Copy the lines exactly. Begin at the first line of the data and stop after the line with "The run lets cell and atoms move.".

**** Extracted information

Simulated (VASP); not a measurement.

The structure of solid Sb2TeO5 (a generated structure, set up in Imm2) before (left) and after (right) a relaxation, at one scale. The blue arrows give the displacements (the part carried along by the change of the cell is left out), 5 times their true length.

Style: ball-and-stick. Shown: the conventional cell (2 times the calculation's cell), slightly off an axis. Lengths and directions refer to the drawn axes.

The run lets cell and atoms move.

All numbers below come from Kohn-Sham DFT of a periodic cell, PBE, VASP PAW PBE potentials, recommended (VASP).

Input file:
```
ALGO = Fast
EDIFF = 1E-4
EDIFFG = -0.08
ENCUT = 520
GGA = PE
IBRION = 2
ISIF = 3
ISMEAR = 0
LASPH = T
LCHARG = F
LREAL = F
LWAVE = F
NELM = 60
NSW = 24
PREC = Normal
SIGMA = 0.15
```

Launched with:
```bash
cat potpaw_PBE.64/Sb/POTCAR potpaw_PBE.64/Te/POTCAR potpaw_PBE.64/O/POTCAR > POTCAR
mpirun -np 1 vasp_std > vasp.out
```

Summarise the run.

********

» Answer section:
Simulated (VASP); not a measurement.

The structure of solid Sb2TeO5 (a generated structure, set up in Imm2) before (left) and after (right) a relaxation, at one scale. The blue arrows give the displacements (the part carried along by the change of the cell is left out), 5 times their true length.

Style: ball-and-stick. Shown: the conventional cell (2 times the calculation's cell), slightly off an axis. Lengths and directions refer to the drawn axes.

The run lets cell and atoms move.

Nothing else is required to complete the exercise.